- _BRIEF_:
Copy the listing below in full, exactly.

──────────
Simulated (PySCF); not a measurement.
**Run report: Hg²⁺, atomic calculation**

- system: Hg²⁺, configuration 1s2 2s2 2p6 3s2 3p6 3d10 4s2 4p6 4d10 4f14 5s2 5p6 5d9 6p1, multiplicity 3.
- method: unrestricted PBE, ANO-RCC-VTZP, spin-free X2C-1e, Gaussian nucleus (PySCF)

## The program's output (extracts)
──────────

- _ANSWER AREA_:
Simulated (PySCF); not a measurement.
**Run report: Hg²⁺, atomic calculation**

- system: Hg²⁺, configuration 1s2 2s2 2p6 3s2 3p6 3d10 4s2 4p6 4d10 4f14 5s2 5p6 5d9 6p1, multiplicity 3.
- method: unrestricted PBE, ANO-RCC-VTZP, spin-free X2C-1e, Gaussian nucleus (PySCF)

## The program's output (extracts)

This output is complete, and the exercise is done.